* **Records shown**:
******************************
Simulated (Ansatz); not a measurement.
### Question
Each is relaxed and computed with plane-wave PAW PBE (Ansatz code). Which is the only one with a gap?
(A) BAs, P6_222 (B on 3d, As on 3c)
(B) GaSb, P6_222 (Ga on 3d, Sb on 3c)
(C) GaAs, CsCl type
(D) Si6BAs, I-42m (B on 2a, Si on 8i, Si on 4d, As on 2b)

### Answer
******************************

* **Work request**: From the data above, copy each line exactly.

* **Exercise solution**:
Simulated (Ansatz); not a measurement.
### Question
Each is relaxed and computed with plane-wave PAW PBE (Ansatz code). Which is the only one with a gap?
(A) BAs, P6_222 (B on 3d, As on 3c)
(B) GaSb, P6_222 (Ga on 3d, Sb on 3c)
(C) GaAs, CsCl type
(D) Si6BAs, I-42m (B on 2a, Si on 8i, Si on 4d, As on 2b)

### Answer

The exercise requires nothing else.